★ ★ ★

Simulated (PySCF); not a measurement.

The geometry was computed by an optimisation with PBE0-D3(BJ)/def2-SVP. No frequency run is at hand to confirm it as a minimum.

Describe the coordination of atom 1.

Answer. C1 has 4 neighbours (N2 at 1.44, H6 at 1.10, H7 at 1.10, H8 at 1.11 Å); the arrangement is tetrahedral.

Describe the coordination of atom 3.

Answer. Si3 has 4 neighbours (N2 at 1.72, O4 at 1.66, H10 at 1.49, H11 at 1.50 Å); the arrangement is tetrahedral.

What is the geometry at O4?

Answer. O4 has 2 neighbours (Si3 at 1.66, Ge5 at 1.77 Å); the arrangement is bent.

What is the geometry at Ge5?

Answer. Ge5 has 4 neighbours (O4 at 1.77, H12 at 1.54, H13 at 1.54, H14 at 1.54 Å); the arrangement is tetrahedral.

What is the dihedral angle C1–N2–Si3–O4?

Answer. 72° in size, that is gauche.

★ ★ ★

*Activity*:
Restate the records above word for word, omitting nothing.

*Response area*:
Simulated (PySCF); not a measurement.

The geometry was computed by an optimisation with PBE0-D3(BJ)/def2-SVP. No frequency run is at hand to confirm it as a minimum.

Describe the coordination of atom 1.

Answer. C1 has 4 neighbours (N2 at 1.44, H6 at 1.10, H7 at 1.10, H8 at 1.11 Å); the arrangement is tetrahedral.

Describe the coordination of atom 3.

Answer. Si3 has 4 neighbours (N2 at 1.72, O4 at 1.66, H10 at 1.49, H11 at 1.50 Å); the arrangement is tetrahedral.

What is the geometry at O4?

Answer. O4 has 2 neighbours (Si3 at 1.66, Ge5 at 1.77 Å); the arrangement is bent.

What is the geometry at Ge5?

Answer. Ge5 has 4 neighbours (O4 at 1.77, H12 at 1.54, H13 at 1.54, H14 at 1.54 Å); the arrangement is tetrahedral.

What is the dihedral angle C1–N2–Si3–O4?

Answer. 72° in size, that is gauche.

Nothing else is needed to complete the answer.